### GIVEN ENTRIES
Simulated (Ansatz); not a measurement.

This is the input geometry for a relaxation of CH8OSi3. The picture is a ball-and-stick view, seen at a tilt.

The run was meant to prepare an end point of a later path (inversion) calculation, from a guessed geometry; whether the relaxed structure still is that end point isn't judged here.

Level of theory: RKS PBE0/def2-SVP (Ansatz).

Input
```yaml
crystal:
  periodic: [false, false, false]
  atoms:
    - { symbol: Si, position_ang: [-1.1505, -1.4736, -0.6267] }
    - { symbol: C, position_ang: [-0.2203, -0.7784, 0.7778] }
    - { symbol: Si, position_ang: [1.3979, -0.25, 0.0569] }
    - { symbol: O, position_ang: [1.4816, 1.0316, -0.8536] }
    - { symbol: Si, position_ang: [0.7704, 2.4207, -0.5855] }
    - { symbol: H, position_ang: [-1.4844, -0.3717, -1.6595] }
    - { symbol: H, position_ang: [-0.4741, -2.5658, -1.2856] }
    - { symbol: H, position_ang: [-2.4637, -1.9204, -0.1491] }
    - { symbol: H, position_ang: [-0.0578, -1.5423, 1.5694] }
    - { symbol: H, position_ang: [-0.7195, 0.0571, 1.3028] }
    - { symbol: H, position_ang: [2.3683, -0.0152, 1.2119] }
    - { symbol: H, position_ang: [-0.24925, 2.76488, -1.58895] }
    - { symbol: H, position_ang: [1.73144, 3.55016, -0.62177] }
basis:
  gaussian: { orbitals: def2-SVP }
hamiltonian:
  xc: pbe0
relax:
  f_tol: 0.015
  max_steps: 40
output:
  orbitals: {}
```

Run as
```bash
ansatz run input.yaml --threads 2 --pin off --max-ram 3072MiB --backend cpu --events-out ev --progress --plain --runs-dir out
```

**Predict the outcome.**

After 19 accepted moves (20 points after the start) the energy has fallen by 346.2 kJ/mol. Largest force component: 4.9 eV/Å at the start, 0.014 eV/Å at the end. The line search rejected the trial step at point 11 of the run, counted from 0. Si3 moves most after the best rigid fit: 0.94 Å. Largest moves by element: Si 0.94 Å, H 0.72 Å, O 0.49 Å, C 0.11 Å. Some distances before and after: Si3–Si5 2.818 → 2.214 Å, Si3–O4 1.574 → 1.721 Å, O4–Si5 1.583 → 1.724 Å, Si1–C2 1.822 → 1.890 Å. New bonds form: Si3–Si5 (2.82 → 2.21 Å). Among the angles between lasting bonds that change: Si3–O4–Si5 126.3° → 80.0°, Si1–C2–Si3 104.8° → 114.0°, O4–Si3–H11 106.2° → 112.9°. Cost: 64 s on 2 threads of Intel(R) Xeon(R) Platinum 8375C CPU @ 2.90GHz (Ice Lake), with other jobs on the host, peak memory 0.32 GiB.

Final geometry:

### EXERCISE
Restate the data verbatim through the "After 19 accepted" line.

### EXERCISE OUTPUT
Simulated (Ansatz); not a measurement.

This is the input geometry for a relaxation of CH8OSi3. The picture is a ball-and-stick view, seen at a tilt.

The run was meant to prepare an end point of a later path (inversion) calculation, from a guessed geometry; whether the relaxed structure still is that end point isn't judged here.

Level of theory: RKS PBE0/def2-SVP (Ansatz).

Input
```yaml
crystal:
  periodic: [false, false, false]
  atoms:
    - { symbol: Si, position_ang: [-1.1505, -1.4736, -0.6267] }
    - { symbol: C, position_ang: [-0.2203, -0.7784, 0.7778] }
    - { symbol: Si, position_ang: [1.3979, -0.25, 0.0569] }
    - { symbol: O, position_ang: [1.4816, 1.0316, -0.8536] }
    - { symbol: Si, position_ang: [0.7704, 2.4207, -0.5855] }
    - { symbol: H, position_ang: [-1.4844, -0.3717, -1.6595] }
    - { symbol: H, position_ang: [-0.4741, -2.5658, -1.2856] }
    - { symbol: H, position_ang: [-2.4637, -1.9204, -0.1491] }
    - { symbol: H, position_ang: [-0.0578, -1.5423, 1.5694] }
    - { symbol: H, position_ang: [-0.7195, 0.0571, 1.3028] }
    - { symbol: H, position_ang: [2.3683, -0.0152, 1.2119] }
    - { symbol: H, position_ang: [-0.24925, 2.76488, -1.58895] }
    - { symbol: H, position_ang: [1.73144, 3.55016, -0.62177] }
basis:
  gaussian: { orbitals: def2-SVP }
hamiltonian:
  xc: pbe0
relax:
  f_tol: 0.015
  max_steps: 40
output:
  orbitals: {}
```

Run as
```bash
ansatz run input.yaml --threads 2 --pin off --max-ram 3072MiB --backend cpu --events-out ev --progress --plain --runs-dir out
```

**Predict the outcome.**

After 19 accepted moves (20 points after the start) the energy has fallen by 346.2 kJ/mol. Largest force component: 4.9 eV/Å at the start, 0.014 eV/Å at the end. The line search rejected the trial step at point 11 of the run, counted from 0. Si3 moves most after the best rigid fit: 0.94 Å. Largest moves by element: Si 0.94 Å, H 0.72 Å, O 0.49 Å, C 0.11 Å. Some distances before and after: Si3–Si5 2.818 → 2.214 Å, Si3–O4 1.574 → 1.721 Å, O4–Si5 1.583 → 1.724 Å, Si1–C2 1.822 → 1.890 Å. New bonds form: Si3–Si5 (2.82 → 2.21 Å). Among the angles between lasting bonds that change: Si3–O4–Si5 126.3° → 80.0°, Si1–C2–Si3 104.8° → 114.0°, O4–Si3–H11 106.2° → 112.9°. Cost: 64 s on 2 threads of Intel(R) Xeon(R) Platinum 8375C CPU @ 2.90GHz (Ice Lake), with other jobs on the host, peak memory 0.32 GiB.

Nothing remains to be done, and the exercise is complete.